(EXERCISE DATA):
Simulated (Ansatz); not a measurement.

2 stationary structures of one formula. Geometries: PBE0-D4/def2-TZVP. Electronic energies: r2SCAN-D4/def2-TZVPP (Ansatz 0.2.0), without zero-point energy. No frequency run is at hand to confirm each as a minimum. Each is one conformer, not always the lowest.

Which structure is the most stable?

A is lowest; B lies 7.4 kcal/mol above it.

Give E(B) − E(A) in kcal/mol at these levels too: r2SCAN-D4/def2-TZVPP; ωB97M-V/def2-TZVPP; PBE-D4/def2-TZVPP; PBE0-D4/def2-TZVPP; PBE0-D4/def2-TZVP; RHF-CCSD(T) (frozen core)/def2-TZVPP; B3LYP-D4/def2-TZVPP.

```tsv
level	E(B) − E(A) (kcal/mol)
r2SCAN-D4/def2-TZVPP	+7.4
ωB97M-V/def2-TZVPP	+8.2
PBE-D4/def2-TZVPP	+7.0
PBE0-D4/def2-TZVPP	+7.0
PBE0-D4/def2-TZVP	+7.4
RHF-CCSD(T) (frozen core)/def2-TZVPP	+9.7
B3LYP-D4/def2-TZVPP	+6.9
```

(WORK REQUEST):
Lines from the first one above through the line containing "A is lowest; B lies 7.4 kcal/mol above it." are to be retyped exactly, both included, and nothing more.

(RESPONSE):
Simulated (Ansatz); not a measurement.

2 stationary structures of one formula. Geometries: PBE0-D4/def2-TZVP. Electronic energies: r2SCAN-D4/def2-TZVPP (Ansatz 0.2.0), without zero-point energy. No frequency run is at hand to confirm each as a minimum. Each is one conformer, not always the lowest.

Which structure is the most stable?

A is lowest; B lies 7.4 kcal/mol above it.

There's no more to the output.